__RECORD EXTRACTS__
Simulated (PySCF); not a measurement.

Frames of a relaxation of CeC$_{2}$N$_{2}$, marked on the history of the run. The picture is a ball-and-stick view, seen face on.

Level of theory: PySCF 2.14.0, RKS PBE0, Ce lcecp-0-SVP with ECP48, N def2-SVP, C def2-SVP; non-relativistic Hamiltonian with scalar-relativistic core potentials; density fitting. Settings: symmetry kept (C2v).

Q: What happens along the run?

__WORK ITEM__
Reproduce every entry, word for word.

__WORKED SOLUTION__
Simulated (PySCF); not a measurement.

Frames of a relaxation of CeC$_{2}$N$_{2}$, marked on the history of the run. The picture is a ball-and-stick view, seen face on.

Level of theory: PySCF 2.14.0, RKS PBE0, Ce lcecp-0-SVP with ECP48, N def2-SVP, C def2-SVP; non-relativistic Hamiltonian with scalar-relativistic core potentials; density fitting. Settings: symmetry kept (C2v).

Q: What happens along the run?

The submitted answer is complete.